**Assigned task:**
Each line from the beginning of the entries below through the line that includes "- Free energy: -18332.7217" must be returned exactly as given.

»»
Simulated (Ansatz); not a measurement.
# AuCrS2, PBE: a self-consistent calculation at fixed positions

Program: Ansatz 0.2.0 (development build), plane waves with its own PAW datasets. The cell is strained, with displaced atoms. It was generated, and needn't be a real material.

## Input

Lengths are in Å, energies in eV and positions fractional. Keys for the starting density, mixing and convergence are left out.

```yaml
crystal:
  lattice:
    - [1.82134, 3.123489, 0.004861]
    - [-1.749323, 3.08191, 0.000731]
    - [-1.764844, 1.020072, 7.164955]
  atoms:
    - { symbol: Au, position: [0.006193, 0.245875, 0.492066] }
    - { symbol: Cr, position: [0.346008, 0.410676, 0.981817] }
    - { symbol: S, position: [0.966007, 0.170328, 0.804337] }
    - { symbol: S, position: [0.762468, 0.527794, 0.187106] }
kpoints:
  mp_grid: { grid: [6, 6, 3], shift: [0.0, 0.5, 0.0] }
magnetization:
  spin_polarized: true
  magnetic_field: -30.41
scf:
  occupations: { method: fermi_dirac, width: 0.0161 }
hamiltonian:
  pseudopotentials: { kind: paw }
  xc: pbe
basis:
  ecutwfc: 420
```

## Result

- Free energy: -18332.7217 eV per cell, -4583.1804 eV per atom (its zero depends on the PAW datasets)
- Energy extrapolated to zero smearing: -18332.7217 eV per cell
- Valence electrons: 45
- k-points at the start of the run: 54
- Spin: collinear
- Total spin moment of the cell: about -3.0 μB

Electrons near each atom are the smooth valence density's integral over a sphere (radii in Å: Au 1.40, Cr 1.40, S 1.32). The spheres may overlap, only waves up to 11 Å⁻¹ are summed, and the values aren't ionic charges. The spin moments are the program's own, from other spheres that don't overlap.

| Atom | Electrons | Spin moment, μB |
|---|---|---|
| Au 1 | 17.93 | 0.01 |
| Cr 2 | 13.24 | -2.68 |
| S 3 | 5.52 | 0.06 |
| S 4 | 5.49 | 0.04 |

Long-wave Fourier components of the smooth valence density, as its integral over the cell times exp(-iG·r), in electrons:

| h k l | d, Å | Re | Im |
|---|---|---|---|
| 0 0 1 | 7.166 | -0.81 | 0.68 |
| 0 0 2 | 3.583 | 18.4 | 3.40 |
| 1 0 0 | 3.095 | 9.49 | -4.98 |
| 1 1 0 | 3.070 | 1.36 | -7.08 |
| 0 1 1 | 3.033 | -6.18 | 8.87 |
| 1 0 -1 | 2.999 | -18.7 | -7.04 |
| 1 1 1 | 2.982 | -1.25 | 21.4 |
««

**Task output:**
Simulated (Ansatz); not a measurement.
# AuCrS2, PBE: a self-consistent calculation at fixed positions

Program: Ansatz 0.2.0 (development build), plane waves with its own PAW datasets. The cell is strained, with displaced atoms. It was generated, and needn't be a real material.

## Input

Lengths are in Å, energies in eV and positions fractional. Keys for the starting density, mixing and convergence are left out.

```yaml
crystal:
  lattice:
    - [1.82134, 3.123489, 0.004861]
    - [-1.749323, 3.08191, 0.000731]
    - [-1.764844, 1.020072, 7.164955]
  atoms:
    - { symbol: Au, position: [0.006193, 0.245875, 0.492066] }
    - { symbol: Cr, position: [0.346008, 0.410676, 0.981817] }
    - { symbol: S, position: [0.966007, 0.170328, 0.804337] }
    - { symbol: S, position: [0.762468, 0.527794, 0.187106] }
kpoints:
  mp_grid: { grid: [6, 6, 3], shift: [0.0, 0.5, 0.0] }
magnetization:
  spin_polarized: true
  magnetic_field: -30.41
scf:
  occupations: { method: fermi_dirac, width: 0.0161 }
hamiltonian:
  pseudopotentials: { kind: paw }
  xc: pbe
basis:
  ecutwfc: 420
```

## Result

- Free energy: -18332.7217 eV per cell, -4583.1804 eV per atom (its zero depends on the PAW datasets)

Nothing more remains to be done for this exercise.